**Work item:**
Return each entry below without any alteration.

^^^^^^^^

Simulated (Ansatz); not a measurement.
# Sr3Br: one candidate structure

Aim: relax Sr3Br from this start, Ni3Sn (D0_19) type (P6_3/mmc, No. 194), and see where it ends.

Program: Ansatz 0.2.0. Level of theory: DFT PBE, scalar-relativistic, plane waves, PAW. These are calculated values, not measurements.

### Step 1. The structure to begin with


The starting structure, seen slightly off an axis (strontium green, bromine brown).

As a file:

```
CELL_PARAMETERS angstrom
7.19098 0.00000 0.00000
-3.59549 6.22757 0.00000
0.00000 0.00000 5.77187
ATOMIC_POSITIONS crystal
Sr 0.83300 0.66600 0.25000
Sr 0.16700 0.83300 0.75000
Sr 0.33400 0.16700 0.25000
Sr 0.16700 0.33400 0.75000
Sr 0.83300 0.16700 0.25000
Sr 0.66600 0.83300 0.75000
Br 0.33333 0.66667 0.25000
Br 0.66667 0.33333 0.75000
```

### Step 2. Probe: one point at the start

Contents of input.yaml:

^^^^^^^^

**Task answer:**
Simulated (Ansatz); not a measurement.
# Sr3Br: one candidate structure

Aim: relax Sr3Br from this start, Ni3Sn (D0_19) type (P6_3/mmc, No. 194), and see where it ends.

Program: Ansatz 0.2.0. Level of theory: DFT PBE, scalar-relativistic, plane waves, PAW. These are calculated values, not measurements.

### Step 1. The structure to begin with


The starting structure, seen slightly off an axis (strontium green, bromine brown).

As a file:

```
CELL_PARAMETERS angstrom
7.19098 0.00000 0.00000
-3.59549 6.22757 0.00000
0.00000 0.00000 5.77187
ATOMIC_POSITIONS crystal
Sr 0.83300 0.66600 0.25000
Sr 0.16700 0.83300 0.75000
Sr 0.33400 0.16700 0.25000
Sr 0.16700 0.33400 0.75000
Sr 0.83300 0.16700 0.25000
Sr 0.66600 0.83300 0.75000
Br 0.33333 0.66667 0.25000
Br 0.66667 0.33333 0.75000
```

### Step 2. Probe: one point at the start

Contents of input.yaml:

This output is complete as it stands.